• **ASSIGNED TASK**:
All lines of the data shown below should be output exactly as they stand.

• **INFORMATION PROVIDED**:
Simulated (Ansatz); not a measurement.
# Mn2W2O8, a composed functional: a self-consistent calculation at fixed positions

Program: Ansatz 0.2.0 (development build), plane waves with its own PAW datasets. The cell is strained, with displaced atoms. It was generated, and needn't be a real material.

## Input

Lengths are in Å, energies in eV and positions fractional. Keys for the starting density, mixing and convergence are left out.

• **WRITTEN SOLUTION**:
Simulated (Ansatz); not a measurement.
# Mn2W2O8, a composed functional: a self-consistent calculation at fixed positions

Program: Ansatz 0.2.0 (development build), plane waves with its own PAW datasets. The cell is strained, with displaced atoms. It was generated, and needn't be a real material.

## Input

Lengths are in Å, energies in eV and positions fractional. Keys for the starting density, mixing and convergence are left out.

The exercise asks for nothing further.